Brief
From the records below, transcribe only the lines running from the one with "It is blocked" through the one with "The calculation finished". Keep both of those end lines.

Excerpted records
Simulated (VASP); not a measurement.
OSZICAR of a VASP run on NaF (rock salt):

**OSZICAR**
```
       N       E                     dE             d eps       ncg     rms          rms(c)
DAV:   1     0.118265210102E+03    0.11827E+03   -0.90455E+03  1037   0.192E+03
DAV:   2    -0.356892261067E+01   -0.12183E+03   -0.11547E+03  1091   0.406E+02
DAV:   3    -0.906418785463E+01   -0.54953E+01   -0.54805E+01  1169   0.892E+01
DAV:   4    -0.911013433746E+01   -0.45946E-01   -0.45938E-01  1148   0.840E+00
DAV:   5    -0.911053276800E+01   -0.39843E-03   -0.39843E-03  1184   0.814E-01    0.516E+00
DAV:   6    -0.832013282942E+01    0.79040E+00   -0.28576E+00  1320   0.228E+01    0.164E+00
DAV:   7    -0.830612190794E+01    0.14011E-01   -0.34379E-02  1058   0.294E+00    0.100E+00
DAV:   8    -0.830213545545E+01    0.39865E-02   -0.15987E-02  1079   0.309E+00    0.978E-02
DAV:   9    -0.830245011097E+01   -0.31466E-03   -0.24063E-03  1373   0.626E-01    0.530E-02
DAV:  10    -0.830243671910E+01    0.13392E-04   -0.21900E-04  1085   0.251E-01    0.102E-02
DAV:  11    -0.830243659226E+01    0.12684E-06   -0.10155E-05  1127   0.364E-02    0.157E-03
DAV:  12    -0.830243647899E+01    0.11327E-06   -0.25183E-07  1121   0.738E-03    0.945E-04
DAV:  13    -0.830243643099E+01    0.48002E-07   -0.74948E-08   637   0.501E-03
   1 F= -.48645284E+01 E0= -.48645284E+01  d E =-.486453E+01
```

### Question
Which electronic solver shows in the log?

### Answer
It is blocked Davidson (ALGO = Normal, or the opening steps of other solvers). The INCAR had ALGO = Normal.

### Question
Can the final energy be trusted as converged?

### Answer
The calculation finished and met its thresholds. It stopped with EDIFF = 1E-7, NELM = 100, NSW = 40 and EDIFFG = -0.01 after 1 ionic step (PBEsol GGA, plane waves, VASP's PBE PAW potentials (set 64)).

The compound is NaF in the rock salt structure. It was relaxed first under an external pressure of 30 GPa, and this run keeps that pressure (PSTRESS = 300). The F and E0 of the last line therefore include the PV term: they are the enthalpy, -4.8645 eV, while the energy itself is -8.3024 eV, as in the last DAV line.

Exercise solution
It is blocked Davidson (ALGO = Normal, or the opening steps of other solvers). The INCAR had ALGO = Normal.

### Question
Can the final energy be trusted as converged?

### Answer
The calculation finished and met its thresholds. It stopped with EDIFF = 1E-7, NELM = 100, NSW = 40 and EDIFFG = -0.01 after 1 ionic step (PBEsol GGA, plane waves, VASP's PBE PAW potentials (set 64)).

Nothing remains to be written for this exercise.